WORK ITEM: In the data below, one line contains "Wanted: the native" and a later one contains "The input as". Print both, with every line between them, exactly and alone.

MATERIAL SHOWN:
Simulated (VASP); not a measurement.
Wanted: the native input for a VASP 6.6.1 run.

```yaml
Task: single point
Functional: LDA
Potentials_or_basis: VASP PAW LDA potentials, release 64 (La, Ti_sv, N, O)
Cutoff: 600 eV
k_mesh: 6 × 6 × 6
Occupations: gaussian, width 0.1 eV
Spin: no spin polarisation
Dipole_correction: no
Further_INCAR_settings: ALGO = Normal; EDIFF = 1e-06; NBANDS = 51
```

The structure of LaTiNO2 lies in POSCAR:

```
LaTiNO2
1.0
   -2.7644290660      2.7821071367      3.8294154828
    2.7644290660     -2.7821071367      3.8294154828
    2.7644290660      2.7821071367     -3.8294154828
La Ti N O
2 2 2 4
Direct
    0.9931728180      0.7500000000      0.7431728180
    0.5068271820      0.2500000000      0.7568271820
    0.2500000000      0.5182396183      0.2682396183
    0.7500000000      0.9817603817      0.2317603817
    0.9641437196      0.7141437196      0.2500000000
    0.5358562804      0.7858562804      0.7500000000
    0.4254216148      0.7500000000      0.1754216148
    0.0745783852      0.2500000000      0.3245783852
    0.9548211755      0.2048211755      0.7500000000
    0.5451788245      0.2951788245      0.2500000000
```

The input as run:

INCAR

REPLY:
Wanted: the native input for a VASP 6.6.1 run.

```yaml
Task: single point
Functional: LDA
Potentials_or_basis: VASP PAW LDA potentials, release 64 (La, Ti_sv, N, O)
Cutoff: 600 eV
k_mesh: 6 × 6 × 6
Occupations: gaussian, width 0.1 eV
Spin: no spin polarisation
Dipole_correction: no
Further_INCAR_settings: ALGO = Normal; EDIFF = 1e-06; NBANDS = 51
```

The structure of LaTiNO2 lies in POSCAR:

```
LaTiNO2
1.0
   -2.7644290660      2.7821071367      3.8294154828
    2.7644290660     -2.7821071367      3.8294154828
    2.7644290660      2.7821071367     -3.8294154828
La Ti N O
2 2 2 4
Direct
    0.9931728180      0.7500000000      0.7431728180
    0.5068271820      0.2500000000      0.7568271820
    0.2500000000      0.5182396183      0.2682396183
    0.7500000000      0.9817603817      0.2317603817
    0.9641437196      0.7141437196      0.2500000000
    0.5358562804      0.7858562804      0.7500000000
    0.4254216148      0.7500000000      0.1754216148
    0.0745783852      0.2500000000      0.3245783852
    0.9548211755      0.2048211755      0.7500000000
    0.5451788245      0.2951788245      0.2500000000
```

The input as run:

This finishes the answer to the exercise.